Brief: Copy each entry below exactly as it appears.

══════
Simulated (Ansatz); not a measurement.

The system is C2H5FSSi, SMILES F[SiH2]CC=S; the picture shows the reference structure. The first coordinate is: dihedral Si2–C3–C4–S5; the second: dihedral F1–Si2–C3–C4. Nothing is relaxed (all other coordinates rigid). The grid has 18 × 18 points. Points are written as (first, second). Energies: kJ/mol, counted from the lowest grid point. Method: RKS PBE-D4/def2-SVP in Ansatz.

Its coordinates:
══════

Response box:
Simulated (Ansatz); not a measurement.

The system is C2H5FSSi, SMILES F[SiH2]CC=S; the picture shows the reference structure. The first coordinate is: dihedral Si2–C3–C4–S5; the second: dihedral F1–Si2–C3–C4. Nothing is relaxed (all other coordinates rigid). The grid has 18 × 18 points. Points are written as (first, second). Energies: kJ/mol, counted from the lowest grid point. Method: RKS PBE-D4/def2-SVP in Ansatz.

Its coordinates:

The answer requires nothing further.